§ WORK INSTRUCTION
After finding the line with "4+4 | 0 | 49 |" in the data below, set down exactly each line through the one with "In 4 | 0 | 19 |", inclusive, and stop there.

------ EXTRACTED MATERIAL
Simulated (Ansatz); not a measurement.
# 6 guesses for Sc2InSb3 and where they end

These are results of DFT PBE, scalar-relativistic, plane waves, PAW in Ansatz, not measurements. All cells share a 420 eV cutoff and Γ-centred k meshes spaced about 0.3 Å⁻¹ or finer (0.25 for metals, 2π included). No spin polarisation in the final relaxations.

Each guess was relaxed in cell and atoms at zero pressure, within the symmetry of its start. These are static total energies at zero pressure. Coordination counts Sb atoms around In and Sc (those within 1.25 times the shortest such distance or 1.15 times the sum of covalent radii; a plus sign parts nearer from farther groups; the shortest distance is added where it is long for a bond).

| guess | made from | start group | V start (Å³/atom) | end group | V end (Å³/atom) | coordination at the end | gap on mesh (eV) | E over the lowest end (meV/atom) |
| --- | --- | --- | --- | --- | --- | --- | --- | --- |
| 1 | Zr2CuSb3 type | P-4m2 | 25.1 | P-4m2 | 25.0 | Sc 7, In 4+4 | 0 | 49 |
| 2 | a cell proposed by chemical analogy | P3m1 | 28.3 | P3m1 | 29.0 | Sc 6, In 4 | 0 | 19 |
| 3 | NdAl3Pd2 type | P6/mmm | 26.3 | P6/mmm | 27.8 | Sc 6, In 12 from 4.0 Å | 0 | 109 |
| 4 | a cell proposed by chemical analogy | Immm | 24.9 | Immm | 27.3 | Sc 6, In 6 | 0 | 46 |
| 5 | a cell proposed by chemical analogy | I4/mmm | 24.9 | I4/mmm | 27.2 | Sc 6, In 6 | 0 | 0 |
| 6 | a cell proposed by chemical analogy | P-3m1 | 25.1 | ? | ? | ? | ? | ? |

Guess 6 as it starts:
------------

§ YOUR RESPONSE
| 1 | Zr2CuSb3 type | P-4m2 | 25.1 | P-4m2 | 25.0 | Sc 7, In 4+4 | 0 | 49 |
| 2 | a cell proposed by chemical analogy | P3m1 | 28.3 | P3m1 | 29.0 | Sc 6, In 4 | 0 | 19 |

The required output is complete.